§ Work instruction: Your task is to print each entry exactly as written.

§ Data to examine:
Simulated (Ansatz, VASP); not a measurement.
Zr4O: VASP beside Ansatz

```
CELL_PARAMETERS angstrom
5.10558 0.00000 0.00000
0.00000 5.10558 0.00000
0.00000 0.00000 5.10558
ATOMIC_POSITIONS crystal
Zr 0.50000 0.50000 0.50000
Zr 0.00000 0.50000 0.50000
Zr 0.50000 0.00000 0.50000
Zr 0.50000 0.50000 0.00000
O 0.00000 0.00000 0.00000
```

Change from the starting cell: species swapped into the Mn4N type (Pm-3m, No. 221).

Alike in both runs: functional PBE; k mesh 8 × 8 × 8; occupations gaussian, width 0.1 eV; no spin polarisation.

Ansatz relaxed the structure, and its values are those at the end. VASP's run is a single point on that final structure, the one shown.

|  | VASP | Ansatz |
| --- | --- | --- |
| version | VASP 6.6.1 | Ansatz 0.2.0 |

§ Written response:
Simulated (Ansatz, VASP); not a measurement.
Zr4O: VASP beside Ansatz

```
CELL_PARAMETERS angstrom
5.10558 0.00000 0.00000
0.00000 5.10558 0.00000
0.00000 0.00000 5.10558
ATOMIC_POSITIONS crystal
Zr 0.50000 0.50000 0.50000
Zr 0.00000 0.50000 0.50000
Zr 0.50000 0.00000 0.50000
Zr 0.50000 0.50000 0.00000
O 0.00000 0.00000 0.00000
```

Change from the starting cell: species swapped into the Mn4N type (Pm-3m, No. 221).

Alike in both runs: functional PBE; k mesh 8 × 8 × 8; occupations gaussian, width 0.1 eV; no spin polarisation.

Ansatz relaxed the structure, and its values are those at the end. VASP's run is a single point on that final structure, the one shown.

|  | VASP | Ansatz |
| --- | --- | --- |
| version | VASP 6.6.1 | Ansatz 0.2.0 |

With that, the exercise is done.